[Dataset extract — start]

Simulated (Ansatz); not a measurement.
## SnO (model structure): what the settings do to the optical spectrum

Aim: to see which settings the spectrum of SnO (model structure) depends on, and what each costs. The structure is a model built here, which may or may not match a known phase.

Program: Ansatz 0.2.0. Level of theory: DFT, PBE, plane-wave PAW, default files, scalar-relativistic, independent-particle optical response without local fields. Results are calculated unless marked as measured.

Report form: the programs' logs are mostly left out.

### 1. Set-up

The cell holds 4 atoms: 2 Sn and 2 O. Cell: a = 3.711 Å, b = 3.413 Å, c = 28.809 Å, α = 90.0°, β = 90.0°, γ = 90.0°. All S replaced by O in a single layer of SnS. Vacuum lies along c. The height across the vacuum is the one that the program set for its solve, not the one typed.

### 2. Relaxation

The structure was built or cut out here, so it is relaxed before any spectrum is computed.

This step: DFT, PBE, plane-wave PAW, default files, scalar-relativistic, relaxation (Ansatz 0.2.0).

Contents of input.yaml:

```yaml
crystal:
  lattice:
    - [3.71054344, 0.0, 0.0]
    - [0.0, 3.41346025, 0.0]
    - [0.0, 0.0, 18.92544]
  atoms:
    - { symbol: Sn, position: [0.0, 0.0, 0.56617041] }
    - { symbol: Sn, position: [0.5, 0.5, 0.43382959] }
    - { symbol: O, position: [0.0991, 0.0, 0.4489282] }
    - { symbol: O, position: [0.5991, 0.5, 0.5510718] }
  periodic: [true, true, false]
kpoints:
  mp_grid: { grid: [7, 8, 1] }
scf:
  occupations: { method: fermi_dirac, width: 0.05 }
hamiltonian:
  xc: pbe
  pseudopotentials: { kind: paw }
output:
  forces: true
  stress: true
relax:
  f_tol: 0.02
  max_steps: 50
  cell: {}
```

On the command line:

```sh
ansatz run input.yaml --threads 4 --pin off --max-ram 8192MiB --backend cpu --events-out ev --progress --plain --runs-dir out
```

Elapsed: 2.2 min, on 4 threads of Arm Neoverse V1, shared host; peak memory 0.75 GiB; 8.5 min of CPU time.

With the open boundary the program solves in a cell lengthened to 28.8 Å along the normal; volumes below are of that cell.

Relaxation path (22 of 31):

[Dataset extract — finish]

# Brief
Taking the entries above, restate exactly those lines that fall between the line with "Aim: to see" and the line with "### 1. Set-up", keeping both of those lines too.

# Expected answer
Aim: to see which settings the spectrum of SnO (model structure) depends on, and what each costs. The structure is a model built here, which may or may not match a known phase.

Program: Ansatz 0.2.0. Level of theory: DFT, PBE, plane-wave PAW, default files, scalar-relativistic, independent-particle optical response without local fields. Results are calculated unless marked as measured.

Report form: the programs' logs are mostly left out.

### 1. Set-up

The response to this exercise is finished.